Your task is to write out the complete listing exactly as it is shown.

Input data Start Marker

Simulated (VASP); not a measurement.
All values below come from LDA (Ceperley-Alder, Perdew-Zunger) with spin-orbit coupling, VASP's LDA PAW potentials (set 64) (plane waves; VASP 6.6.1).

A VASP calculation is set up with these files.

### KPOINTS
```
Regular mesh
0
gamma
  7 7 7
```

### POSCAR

Input data End Marker

▶ **Solution**
Simulated (VASP); not a measurement.
All values below come from LDA (Ceperley-Alder, Perdew-Zunger) with spin-orbit coupling, VASP's LDA PAW potentials (set 64) (plane waves; VASP 6.6.1).

A VASP calculation is set up with these files.

### KPOINTS
```
Regular mesh
0
gamma
  7 7 7
```

### POSCAR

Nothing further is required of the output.